**DATA RECORDS:**
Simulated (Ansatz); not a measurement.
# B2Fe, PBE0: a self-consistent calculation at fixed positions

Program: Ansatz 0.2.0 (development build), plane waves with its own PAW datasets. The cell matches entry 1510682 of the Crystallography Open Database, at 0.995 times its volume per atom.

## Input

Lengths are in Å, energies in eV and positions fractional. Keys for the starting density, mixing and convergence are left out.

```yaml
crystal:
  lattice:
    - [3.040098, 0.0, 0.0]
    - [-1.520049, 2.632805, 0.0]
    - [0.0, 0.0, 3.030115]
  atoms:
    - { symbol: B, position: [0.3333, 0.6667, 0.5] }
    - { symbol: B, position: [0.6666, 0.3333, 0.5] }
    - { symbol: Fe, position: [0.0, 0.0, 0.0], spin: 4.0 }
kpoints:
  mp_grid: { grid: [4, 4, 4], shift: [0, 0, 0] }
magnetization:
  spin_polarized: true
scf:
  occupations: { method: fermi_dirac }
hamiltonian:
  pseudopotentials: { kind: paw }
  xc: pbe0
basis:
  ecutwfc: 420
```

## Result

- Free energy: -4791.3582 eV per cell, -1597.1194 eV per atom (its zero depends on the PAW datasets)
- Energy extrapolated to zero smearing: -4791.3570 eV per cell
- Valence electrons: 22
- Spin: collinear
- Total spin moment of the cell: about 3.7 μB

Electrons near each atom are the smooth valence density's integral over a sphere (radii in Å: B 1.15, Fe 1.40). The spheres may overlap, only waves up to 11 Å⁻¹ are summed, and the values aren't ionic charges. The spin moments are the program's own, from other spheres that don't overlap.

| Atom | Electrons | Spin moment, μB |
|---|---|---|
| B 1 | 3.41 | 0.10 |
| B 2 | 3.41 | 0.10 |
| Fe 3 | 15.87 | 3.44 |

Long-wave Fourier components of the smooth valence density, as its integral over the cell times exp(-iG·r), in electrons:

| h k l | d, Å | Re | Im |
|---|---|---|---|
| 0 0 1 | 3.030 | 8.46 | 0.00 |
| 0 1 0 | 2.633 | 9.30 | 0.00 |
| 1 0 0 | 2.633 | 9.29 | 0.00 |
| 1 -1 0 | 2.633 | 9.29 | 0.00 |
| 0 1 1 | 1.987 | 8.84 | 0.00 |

**ASSIGNMENT:**
Up to and including the line containing "- Total spin moment of the cell: about 3.7 μB", please write out the listing exactly, starting from its first line.

**EXERCISE ANSWER:**
Simulated (Ansatz); not a measurement.
# B2Fe, PBE0: a self-consistent calculation at fixed positions

Program: Ansatz 0.2.0 (development build), plane waves with its own PAW datasets. The cell matches entry 1510682 of the Crystallography Open Database, at 0.995 times its volume per atom.

## Input

Lengths are in Å, energies in eV and positions fractional. Keys for the starting density, mixing and convergence are left out.

```yaml
crystal:
  lattice:
    - [3.040098, 0.0, 0.0]
    - [-1.520049, 2.632805, 0.0]
    - [0.0, 0.0, 3.030115]
  atoms:
    - { symbol: B, position: [0.3333, 0.6667, 0.5] }
    - { symbol: B, position: [0.6666, 0.3333, 0.5] }
    - { symbol: Fe, position: [0.0, 0.0, 0.0], spin: 4.0 }
kpoints:
  mp_grid: { grid: [4, 4, 4], shift: [0, 0, 0] }
magnetization:
  spin_polarized: true
scf:
  occupations: { method: fermi_dirac }
hamiltonian:
  pseudopotentials: { kind: paw }
  xc: pbe0
basis:
  ecutwfc: 420
```

## Result

- Free energy: -4791.3582 eV per cell, -1597.1194 eV per atom (its zero depends on the PAW datasets)
- Energy extrapolated to zero smearing: -4791.3570 eV per cell
- Valence electrons: 22
- Spin: collinear
- Total spin moment of the cell: about 3.7 μB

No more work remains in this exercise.